LISTED ENTRIES:
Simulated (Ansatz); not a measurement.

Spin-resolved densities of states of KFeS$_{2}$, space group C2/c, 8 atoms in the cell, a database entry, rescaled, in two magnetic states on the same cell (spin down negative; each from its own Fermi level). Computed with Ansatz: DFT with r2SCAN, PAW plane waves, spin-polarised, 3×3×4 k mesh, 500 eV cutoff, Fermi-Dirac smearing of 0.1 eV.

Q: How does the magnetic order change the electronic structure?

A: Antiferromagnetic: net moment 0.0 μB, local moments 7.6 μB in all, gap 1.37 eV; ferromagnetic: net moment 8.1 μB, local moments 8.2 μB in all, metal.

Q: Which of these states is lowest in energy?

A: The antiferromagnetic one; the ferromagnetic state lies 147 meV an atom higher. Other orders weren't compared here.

TASK ITEM:
Word for word, restate the lines of the data above that fall between the line holding "Spin-resolved densities of" and the line holding "Q: Which of these states is lowest in energy?", inclusive, and no other lines.

EXERCISE ANSWER:
Spin-resolved densities of states of KFeS$_{2}$, space group C2/c, 8 atoms in the cell, a database entry, rescaled, in two magnetic states on the same cell (spin down negative; each from its own Fermi level). Computed with Ansatz: DFT with r2SCAN, PAW plane waves, spin-polarised, 3×3×4 k mesh, 500 eV cutoff, Fermi-Dirac smearing of 0.1 eV.

Q: How does the magnetic order change the electronic structure?

A: Antiferromagnetic: net moment 0.0 μB, local moments 7.6 μB in all, gap 1.37 eV; ferromagnetic: net moment 8.1 μB, local moments 8.2 μB in all, metal.

Q: Which of these states is lowest in energy?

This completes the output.